Work item
Below are some records; reproduce them exactly.

Supplied entries
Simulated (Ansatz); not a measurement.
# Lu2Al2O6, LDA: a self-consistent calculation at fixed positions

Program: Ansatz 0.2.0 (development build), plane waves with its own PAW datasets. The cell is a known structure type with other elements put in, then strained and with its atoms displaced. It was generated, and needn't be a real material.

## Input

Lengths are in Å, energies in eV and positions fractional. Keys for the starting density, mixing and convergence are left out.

Exercise result
Simulated (Ansatz); not a measurement.
# Lu2Al2O6, LDA: a self-consistent calculation at fixed positions

Program: Ansatz 0.2.0 (development build), plane waves with its own PAW datasets. The cell is a known structure type with other elements put in, then strained and with its atoms displaced. It was generated, and needn't be a real material.

## Input

Lengths are in Å, energies in eV and positions fractional. Keys for the starting density, mixing and convergence are left out.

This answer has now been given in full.